┄┄┄┄┄┄┄┄┄┄

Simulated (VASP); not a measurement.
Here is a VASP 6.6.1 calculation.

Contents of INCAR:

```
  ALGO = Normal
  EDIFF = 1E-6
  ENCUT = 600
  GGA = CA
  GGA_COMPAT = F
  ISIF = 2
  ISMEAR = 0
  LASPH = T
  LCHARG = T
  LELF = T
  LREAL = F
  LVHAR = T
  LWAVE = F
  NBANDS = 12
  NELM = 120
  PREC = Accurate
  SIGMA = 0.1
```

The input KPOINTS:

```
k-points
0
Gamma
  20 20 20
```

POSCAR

┄┄┄┄┄┄┄┄┄┄

* [Activity]:
Write the data out once more. Keep every word the same.

* [Exercise answer]:
Simulated (VASP); not a measurement.
Here is a VASP 6.6.1 calculation.

Contents of INCAR:

```
  ALGO = Normal
  EDIFF = 1E-6
  ENCUT = 600
  GGA = CA
  GGA_COMPAT = F
  ISIF = 2
  ISMEAR = 0
  LASPH = T
  LCHARG = T
  LELF = T
  LREAL = F
  LVHAR = T
  LWAVE = F
  NBANDS = 12
  NELM = 120
  PREC = Accurate
  SIGMA = 0.1
```

The input KPOINTS:

```
k-points
0
Gamma
  20 20 20
```

POSCAR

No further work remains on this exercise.